◆ Records shown
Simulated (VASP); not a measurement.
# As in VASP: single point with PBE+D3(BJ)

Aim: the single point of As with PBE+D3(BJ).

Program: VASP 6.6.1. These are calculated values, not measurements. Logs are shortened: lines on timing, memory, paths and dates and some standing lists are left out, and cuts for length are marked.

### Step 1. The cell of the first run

◆ Work request
Reprint every entry exactly.

◆ Written reply
Simulated (VASP); not a measurement.
# As in VASP: single point with PBE+D3(BJ)

Aim: the single point of As with PBE+D3(BJ).

Program: VASP 6.6.1. These are calculated values, not measurements. Logs are shortened: lines on timing, memory, paths and dates and some standing lists are left out, and cuts for length are marked.

### Step 1. The cell of the first run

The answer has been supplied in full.